Exercise
Please repeat the data shown below, word for word.

The data
►

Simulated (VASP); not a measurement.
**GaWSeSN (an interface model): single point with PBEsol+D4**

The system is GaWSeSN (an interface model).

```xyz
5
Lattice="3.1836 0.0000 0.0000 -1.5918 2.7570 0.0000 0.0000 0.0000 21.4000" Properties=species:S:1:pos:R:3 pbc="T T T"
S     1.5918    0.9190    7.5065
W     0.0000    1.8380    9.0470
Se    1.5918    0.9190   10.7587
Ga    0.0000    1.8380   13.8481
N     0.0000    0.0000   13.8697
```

◄

Worked solution
Simulated (VASP); not a measurement.
**GaWSeSN (an interface model): single point with PBEsol+D4**

The system is GaWSeSN (an interface model).

```xyz
5
Lattice="3.1836 0.0000 0.0000 -1.5918 2.7570 0.0000 0.0000 0.0000 21.4000" Properties=species:S:1:pos:R:3 pbc="T T T"
S     1.5918    0.9190    7.5065
W     0.0000    1.8380    9.0470
Se    1.5918    0.9190   10.7587
Ga    0.0000    1.8380   13.8481
N     0.0000    0.0000   13.8697
```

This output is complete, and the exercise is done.